[Entries provided Boundary: Start]
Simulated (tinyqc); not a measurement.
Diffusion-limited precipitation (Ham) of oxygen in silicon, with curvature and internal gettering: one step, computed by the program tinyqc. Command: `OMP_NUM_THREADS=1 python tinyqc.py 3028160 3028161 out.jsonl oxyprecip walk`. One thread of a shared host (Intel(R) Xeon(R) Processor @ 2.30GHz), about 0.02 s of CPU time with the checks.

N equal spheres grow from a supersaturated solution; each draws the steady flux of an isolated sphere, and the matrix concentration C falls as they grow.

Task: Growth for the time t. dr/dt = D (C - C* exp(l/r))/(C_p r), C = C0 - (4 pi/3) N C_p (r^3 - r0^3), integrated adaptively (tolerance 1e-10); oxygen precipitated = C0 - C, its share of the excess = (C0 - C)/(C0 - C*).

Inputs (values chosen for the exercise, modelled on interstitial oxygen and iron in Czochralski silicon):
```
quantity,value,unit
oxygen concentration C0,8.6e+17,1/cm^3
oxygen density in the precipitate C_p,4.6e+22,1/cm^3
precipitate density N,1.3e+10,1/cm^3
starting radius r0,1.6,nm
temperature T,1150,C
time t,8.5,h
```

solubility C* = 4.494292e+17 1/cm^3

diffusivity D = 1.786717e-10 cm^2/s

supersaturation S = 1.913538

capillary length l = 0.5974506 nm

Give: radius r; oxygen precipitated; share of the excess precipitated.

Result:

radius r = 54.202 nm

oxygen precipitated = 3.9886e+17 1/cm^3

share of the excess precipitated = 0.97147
[Entries provided Boundary: End]

■ Work item
All that belongs in the answer is an exact copy of the lines from the start of the records above through the line with "oxygen precipitated = 3.9886e+17 1/cm^3".

■ Answer section
Simulated (tinyqc); not a measurement.
Diffusion-limited precipitation (Ham) of oxygen in silicon, with curvature and internal gettering: one step, computed by the program tinyqc. Command: `OMP_NUM_THREADS=1 python tinyqc.py 3028160 3028161 out.jsonl oxyprecip walk`. One thread of a shared host (Intel(R) Xeon(R) Processor @ 2.30GHz), about 0.02 s of CPU time with the checks.

N equal spheres grow from a supersaturated solution; each draws the steady flux of an isolated sphere, and the matrix concentration C falls as they grow.

Task: Growth for the time t. dr/dt = D (C - C* exp(l/r))/(C_p r), C = C0 - (4 pi/3) N C_p (r^3 - r0^3), integrated adaptively (tolerance 1e-10); oxygen precipitated = C0 - C, its share of the excess = (C0 - C)/(C0 - C*).

Inputs (values chosen for the exercise, modelled on interstitial oxygen and iron in Czochralski silicon):
```
quantity,value,unit
oxygen concentration C0,8.6e+17,1/cm^3
oxygen density in the precipitate C_p,4.6e+22,1/cm^3
precipitate density N,1.3e+10,1/cm^3
starting radius r0,1.6,nm
temperature T,1150,C
time t,8.5,h
```

solubility C* = 4.494292e+17 1/cm^3

diffusivity D = 1.786717e-10 cm^2/s

supersaturation S = 1.913538

capillary length l = 0.5974506 nm

Give: radius r; oxygen precipitated; share of the excess precipitated.

Result:

radius r = 54.202 nm

oxygen precipitated = 3.9886e+17 1/cm^3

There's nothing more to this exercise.